Data extract ->
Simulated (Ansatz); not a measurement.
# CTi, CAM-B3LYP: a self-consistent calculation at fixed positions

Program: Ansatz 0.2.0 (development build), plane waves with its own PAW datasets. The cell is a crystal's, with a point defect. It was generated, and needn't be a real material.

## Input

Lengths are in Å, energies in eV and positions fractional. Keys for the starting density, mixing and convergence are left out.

Work task ->
The records above are to be given again in full, exactly.

Task output ->
Simulated (Ansatz); not a measurement.
# CTi, CAM-B3LYP: a self-consistent calculation at fixed positions

Program: Ansatz 0.2.0 (development build), plane waves with its own PAW datasets. The cell is a crystal's, with a point defect. It was generated, and needn't be a real material.

## Input

Lengths are in Å, energies in eV and positions fractional. Keys for the starting density, mixing and convergence are left out.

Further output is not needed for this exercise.